• [Entries supplied]:
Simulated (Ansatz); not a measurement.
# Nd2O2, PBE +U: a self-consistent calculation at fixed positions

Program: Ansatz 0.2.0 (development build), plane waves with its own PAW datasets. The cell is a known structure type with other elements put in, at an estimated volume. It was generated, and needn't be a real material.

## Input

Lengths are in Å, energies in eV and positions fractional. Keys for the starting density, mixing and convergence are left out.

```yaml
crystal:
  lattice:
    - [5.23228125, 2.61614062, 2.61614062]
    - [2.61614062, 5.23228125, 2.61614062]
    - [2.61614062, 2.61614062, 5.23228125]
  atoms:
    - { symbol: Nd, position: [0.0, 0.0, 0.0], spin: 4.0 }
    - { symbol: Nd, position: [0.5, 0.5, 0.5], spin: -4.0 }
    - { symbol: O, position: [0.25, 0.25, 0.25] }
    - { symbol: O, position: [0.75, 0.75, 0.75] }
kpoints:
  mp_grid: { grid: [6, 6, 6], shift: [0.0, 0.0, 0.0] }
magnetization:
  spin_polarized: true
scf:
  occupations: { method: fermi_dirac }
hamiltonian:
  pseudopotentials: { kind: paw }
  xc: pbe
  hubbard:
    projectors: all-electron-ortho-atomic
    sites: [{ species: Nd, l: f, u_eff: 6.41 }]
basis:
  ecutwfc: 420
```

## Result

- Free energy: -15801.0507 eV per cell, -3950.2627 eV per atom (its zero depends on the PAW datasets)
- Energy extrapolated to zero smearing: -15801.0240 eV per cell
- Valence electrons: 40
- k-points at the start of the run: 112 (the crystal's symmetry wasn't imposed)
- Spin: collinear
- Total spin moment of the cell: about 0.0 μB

• [Work instruction]: Write out, from the lines above, only those from the line with "- Free energy: -15801.0507" to the line with "- Spin: collinear", exactly as given, including the first and the last.

• [Answer section]:
- Free energy: -15801.0507 eV per cell, -3950.2627 eV per atom (its zero depends on the PAW datasets)
- Energy extrapolated to zero smearing: -15801.0240 eV per cell
- Valence electrons: 40
- k-points at the start of the run: 112 (the crystal's symmetry wasn't imposed)
- Spin: collinear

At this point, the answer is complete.